Work task ->
Only the first line of the listing and the lines after it, up to and including the one containing "Aim: compute the", should be retyped exactly.

Extracted records ->
+-------+

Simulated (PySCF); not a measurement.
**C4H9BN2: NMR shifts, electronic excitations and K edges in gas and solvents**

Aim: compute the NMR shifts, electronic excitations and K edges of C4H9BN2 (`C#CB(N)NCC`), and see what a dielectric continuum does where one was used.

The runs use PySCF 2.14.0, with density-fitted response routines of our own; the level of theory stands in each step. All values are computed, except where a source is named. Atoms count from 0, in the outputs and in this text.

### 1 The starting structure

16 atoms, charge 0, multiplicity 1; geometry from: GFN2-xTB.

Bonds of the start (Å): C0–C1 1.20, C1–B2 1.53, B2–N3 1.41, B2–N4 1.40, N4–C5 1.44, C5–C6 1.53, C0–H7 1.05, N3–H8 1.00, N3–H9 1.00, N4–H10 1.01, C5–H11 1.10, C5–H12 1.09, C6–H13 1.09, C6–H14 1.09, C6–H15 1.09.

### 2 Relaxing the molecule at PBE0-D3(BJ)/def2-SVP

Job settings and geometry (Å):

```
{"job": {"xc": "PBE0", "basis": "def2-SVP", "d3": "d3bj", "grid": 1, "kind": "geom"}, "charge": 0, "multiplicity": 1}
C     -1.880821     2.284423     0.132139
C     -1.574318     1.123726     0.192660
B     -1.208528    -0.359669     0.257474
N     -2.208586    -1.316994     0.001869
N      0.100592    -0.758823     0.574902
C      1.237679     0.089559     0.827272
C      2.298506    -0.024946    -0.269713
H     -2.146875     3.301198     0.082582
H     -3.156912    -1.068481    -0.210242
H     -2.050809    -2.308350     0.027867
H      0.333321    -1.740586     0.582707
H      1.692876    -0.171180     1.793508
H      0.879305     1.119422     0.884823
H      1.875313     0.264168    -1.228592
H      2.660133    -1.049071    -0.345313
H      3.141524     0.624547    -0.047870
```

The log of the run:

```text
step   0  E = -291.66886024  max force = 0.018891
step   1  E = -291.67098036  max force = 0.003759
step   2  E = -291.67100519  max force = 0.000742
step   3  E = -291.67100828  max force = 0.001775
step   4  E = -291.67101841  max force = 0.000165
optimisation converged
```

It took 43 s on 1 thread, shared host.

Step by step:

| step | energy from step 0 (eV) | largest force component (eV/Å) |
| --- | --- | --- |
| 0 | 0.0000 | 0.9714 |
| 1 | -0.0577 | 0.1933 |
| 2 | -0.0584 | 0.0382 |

+-------+

Solution ->
Simulated (PySCF); not a measurement.
**C4H9BN2: NMR shifts, electronic excitations and K edges in gas and solvents**

Aim: compute the NMR shifts, electronic excitations and K edges of C4H9BN2 (`C#CB(N)NCC`), and see what a dielectric continuum does where one was used.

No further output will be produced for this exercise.